Task item
Please write each record out again word for word.

Dataset excerpts
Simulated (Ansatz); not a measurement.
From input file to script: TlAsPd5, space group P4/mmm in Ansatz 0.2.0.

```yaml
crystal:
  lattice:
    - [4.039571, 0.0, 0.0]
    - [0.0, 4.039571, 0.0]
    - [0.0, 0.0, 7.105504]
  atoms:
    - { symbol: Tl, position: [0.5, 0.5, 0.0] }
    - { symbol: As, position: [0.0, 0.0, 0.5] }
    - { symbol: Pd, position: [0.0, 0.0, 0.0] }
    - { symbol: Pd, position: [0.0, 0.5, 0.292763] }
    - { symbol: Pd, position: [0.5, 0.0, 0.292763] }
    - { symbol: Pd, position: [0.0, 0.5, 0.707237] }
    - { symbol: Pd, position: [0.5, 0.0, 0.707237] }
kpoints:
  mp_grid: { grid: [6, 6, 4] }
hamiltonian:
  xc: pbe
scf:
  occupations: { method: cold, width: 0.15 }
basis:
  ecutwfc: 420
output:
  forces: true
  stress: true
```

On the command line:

Task output
Simulated (Ansatz); not a measurement.
From input file to script: TlAsPd5, space group P4/mmm in Ansatz 0.2.0.

```yaml
crystal:
  lattice:
    - [4.039571, 0.0, 0.0]
    - [0.0, 4.039571, 0.0]
    - [0.0, 0.0, 7.105504]
  atoms:
    - { symbol: Tl, position: [0.5, 0.5, 0.0] }
    - { symbol: As, position: [0.0, 0.0, 0.5] }
    - { symbol: Pd, position: [0.0, 0.0, 0.0] }
    - { symbol: Pd, position: [0.0, 0.5, 0.292763] }
    - { symbol: Pd, position: [0.5, 0.0, 0.292763] }
    - { symbol: Pd, position: [0.0, 0.5, 0.707237] }
    - { symbol: Pd, position: [0.5, 0.0, 0.707237] }
kpoints:
  mp_grid: { grid: [6, 6, 4] }
hamiltonian:
  xc: pbe
scf:
  occupations: { method: cold, width: 0.15 }
basis:
  ecutwfc: 420
output:
  forces: true
  stress: true
```

On the command line:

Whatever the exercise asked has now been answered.